WORK TASK
Present the lines below again, exactly as they stand.

INFORMATION GIVEN
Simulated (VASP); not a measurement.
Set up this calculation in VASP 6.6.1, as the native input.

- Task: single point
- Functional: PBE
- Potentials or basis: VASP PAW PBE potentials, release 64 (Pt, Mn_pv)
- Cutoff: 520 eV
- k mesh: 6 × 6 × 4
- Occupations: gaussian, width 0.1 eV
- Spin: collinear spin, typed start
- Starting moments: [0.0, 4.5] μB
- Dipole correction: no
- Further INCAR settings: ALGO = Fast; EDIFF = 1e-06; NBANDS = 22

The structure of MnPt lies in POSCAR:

TASK SOLUTION
Simulated (VASP); not a measurement.
Set up this calculation in VASP 6.6.1, as the native input.

- Task: single point
- Functional: PBE
- Potentials or basis: VASP PAW PBE potentials, release 64 (Pt, Mn_pv)
- Cutoff: 520 eV
- k mesh: 6 × 6 × 4
- Occupations: gaussian, width 0.1 eV
- Spin: collinear spin, typed start
- Starting moments: [0.0, 4.5] μB
- Dipole correction: no
- Further INCAR settings: ALGO = Fast; EDIFF = 1e-06; NBANDS = 22

The structure of MnPt lies in POSCAR:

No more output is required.